# Action item:
Set down exactly the lines in the records below that run from the line with "Calculated: specular X-ray" to the line with "(θ (°), log₁₀", inclusive, and nothing more.

# Dataset records:
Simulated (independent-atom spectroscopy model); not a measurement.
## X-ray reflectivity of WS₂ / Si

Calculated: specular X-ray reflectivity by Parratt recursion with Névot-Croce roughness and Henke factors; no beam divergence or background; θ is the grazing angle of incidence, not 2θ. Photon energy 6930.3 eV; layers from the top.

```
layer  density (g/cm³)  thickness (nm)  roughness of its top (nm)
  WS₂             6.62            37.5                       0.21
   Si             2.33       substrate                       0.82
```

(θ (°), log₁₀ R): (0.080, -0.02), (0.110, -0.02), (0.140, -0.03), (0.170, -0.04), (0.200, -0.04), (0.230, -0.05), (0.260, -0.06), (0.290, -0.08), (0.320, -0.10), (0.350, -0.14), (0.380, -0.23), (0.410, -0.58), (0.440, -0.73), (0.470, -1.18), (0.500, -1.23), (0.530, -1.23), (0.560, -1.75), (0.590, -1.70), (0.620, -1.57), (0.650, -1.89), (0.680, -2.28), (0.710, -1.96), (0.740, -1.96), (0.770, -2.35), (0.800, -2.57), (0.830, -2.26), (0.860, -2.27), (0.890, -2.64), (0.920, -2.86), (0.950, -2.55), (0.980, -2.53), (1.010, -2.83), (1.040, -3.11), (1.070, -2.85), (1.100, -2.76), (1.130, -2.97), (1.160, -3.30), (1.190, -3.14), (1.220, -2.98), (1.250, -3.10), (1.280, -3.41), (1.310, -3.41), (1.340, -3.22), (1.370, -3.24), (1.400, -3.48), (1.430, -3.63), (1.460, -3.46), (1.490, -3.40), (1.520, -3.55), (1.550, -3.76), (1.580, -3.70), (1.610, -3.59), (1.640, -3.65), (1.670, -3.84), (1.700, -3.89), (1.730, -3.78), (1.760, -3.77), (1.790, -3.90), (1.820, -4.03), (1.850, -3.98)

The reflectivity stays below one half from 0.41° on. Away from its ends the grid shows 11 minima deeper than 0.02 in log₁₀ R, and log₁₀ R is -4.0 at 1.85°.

# Response:
Calculated: specular X-ray reflectivity by Parratt recursion with Névot-Croce roughness and Henke factors; no beam divergence or background; θ is the grazing angle of incidence, not 2θ. Photon energy 6930.3 eV; layers from the top.

```
layer  density (g/cm³)  thickness (nm)  roughness of its top (nm)
  WS₂             6.62            37.5                       0.21
   Si             2.33       substrate                       0.82
```

(θ (°), log₁₀ R): (0.080, -0.02), (0.110, -0.02), (0.140, -0.03), (0.170, -0.04), (0.200, -0.04), (0.230, -0.05), (0.260, -0.06), (0.290, -0.08), (0.320, -0.10), (0.350, -0.14), (0.380, -0.23), (0.410, -0.58), (0.440, -0.73), (0.470, -1.18), (0.500, -1.23), (0.530, -1.23), (0.560, -1.75), (0.590, -1.70), (0.620, -1.57), (0.650, -1.89), (0.680, -2.28), (0.710, -1.96), (0.740, -1.96), (0.770, -2.35), (0.800, -2.57), (0.830, -2.26), (0.860, -2.27), (0.890, -2.64), (0.920, -2.86), (0.950, -2.55), (0.980, -2.53), (1.010, -2.83), (1.040, -3.11), (1.070, -2.85), (1.100, -2.76), (1.130, -2.97), (1.160, -3.30), (1.190, -3.14), (1.220, -2.98), (1.250, -3.10), (1.280, -3.41), (1.310, -3.41), (1.340, -3.22), (1.370, -3.24), (1.400, -3.48), (1.430, -3.63), (1.460, -3.46), (1.490, -3.40), (1.520, -3.55), (1.550, -3.76), (1.580, -3.70), (1.610, -3.59), (1.640, -3.65), (1.670, -3.84), (1.700, -3.89), (1.730, -3.78), (1.760, -3.77), (1.790, -3.90), (1.820, -4.03), (1.850, -3.98)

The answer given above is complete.